* _WORK TASK_
Write the listing out again, exactly as it reads below.

>>

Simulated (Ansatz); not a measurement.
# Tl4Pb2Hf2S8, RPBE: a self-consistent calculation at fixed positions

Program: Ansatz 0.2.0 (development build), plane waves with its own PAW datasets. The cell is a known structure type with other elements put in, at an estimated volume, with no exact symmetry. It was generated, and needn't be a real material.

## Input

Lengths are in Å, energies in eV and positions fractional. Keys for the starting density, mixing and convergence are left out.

<<

* _EXERCISE RESULT_
Simulated (Ansatz); not a measurement.
# Tl4Pb2Hf2S8, RPBE: a self-consistent calculation at fixed positions

Program: Ansatz 0.2.0 (development build), plane waves with its own PAW datasets. The cell is a known structure type with other elements put in, at an estimated volume, with no exact symmetry. It was generated, and needn't be a real material.

## Input

Lengths are in Å, energies in eV and positions fractional. Keys for the starting density, mixing and convergence are left out.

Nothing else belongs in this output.